## Assigned task:
What is needed is an exact retyping of the records below, from the first line through the line that contains "2.65 to 2.96 Å.".

## Available data:
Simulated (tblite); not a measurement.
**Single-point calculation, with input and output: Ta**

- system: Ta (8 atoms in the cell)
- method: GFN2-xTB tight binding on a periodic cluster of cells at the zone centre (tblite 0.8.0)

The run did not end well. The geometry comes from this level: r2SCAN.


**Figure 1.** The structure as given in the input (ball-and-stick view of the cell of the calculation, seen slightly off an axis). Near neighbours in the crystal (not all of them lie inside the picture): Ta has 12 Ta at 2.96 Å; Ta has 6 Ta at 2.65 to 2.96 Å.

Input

## Exercise response:
Simulated (tblite); not a measurement.
**Single-point calculation, with input and output: Ta**

- system: Ta (8 atoms in the cell)
- method: GFN2-xTB tight binding on a periodic cluster of cells at the zone centre (tblite 0.8.0)

The run did not end well. The geometry comes from this level: r2SCAN.


**Figure 1.** The structure as given in the input (ball-and-stick view of the cell of the calculation, seen slightly off an axis). Near neighbours in the crystal (not all of them lie inside the picture): Ta has 12 Ta at 2.96 Å; Ta has 6 Ta at 2.65 to 2.96 Å.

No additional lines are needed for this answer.